^^^^

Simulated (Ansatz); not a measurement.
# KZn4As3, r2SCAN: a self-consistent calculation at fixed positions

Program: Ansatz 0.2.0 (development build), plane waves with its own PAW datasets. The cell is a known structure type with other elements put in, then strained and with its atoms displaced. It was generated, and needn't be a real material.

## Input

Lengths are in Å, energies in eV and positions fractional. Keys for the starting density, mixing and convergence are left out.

^^^^

Assignment | In your reply, restate exactly the lines from the start of the records above through the line holding "# KZn4As3, r2SCAN: a", including both, and nothing else.

Exercise response |
Simulated (Ansatz); not a measurement.
# KZn4As3, r2SCAN: a self-consistent calculation at fixed positions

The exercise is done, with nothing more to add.